===

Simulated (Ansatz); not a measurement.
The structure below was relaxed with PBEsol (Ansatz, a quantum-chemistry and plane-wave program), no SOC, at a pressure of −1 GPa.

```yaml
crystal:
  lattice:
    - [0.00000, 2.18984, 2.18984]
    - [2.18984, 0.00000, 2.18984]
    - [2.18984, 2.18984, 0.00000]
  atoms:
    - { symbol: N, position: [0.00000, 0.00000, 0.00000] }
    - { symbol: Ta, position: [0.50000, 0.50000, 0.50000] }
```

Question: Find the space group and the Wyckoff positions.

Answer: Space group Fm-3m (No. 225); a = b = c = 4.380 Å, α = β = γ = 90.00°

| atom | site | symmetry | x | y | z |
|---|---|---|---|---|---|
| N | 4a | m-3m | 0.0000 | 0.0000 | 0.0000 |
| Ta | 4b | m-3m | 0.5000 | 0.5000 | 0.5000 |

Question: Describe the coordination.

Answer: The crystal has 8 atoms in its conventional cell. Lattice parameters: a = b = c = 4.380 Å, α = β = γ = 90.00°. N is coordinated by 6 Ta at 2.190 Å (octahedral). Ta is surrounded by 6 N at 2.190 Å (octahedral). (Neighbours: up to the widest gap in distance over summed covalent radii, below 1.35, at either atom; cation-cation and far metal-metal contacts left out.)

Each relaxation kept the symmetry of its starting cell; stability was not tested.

===

# Activity:
Please output exactly the lines between the one holding "0.0000 | 0.0000 |" and the one holding "Answer: The crystal" in the records above, inclusive, and nothing more.

# Answer space:
| N | 4a | m-3m | 0.0000 | 0.0000 | 0.0000 |
| Ta | 4b | m-3m | 0.5000 | 0.5000 | 0.5000 |

Question: Describe the coordination.

Answer: The crystal has 8 atoms in its conventional cell. Lattice parameters: a = b = c = 4.380 Å, α = β = γ = 90.00°. N is coordinated by 6 Ta at 2.190 Å (octahedral). Ta is surrounded by 6 N at 2.190 Å (octahedral). (Neighbours: up to the widest gap in distance over summed covalent radii, below 1.35, at either atom; cation-cation and far metal-metal contacts left out.)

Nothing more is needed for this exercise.